The listing that follows should be duplicated character for character.

• _THE DATA_
Start of Block
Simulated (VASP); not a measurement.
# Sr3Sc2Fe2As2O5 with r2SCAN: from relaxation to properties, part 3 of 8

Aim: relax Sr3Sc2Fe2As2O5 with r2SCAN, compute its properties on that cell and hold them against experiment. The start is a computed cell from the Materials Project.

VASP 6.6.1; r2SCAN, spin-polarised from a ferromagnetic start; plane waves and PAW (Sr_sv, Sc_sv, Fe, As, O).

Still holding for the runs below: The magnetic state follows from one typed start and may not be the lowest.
End of Block

• _TASK RESPONSE_
Simulated (VASP); not a measurement.
# Sr3Sc2Fe2As2O5 with r2SCAN: from relaxation to properties, part 3 of 8

Aim: relax Sr3Sc2Fe2As2O5 with r2SCAN, compute its properties on that cell and hold them against experiment. The start is a computed cell from the Materials Project.

VASP 6.6.1; r2SCAN, spin-polarised from a ferromagnetic start; plane waves and PAW (Sr_sv, Sc_sv, Fe, As, O).

Still holding for the runs below: The magnetic state follows from one typed start and may not be the lowest.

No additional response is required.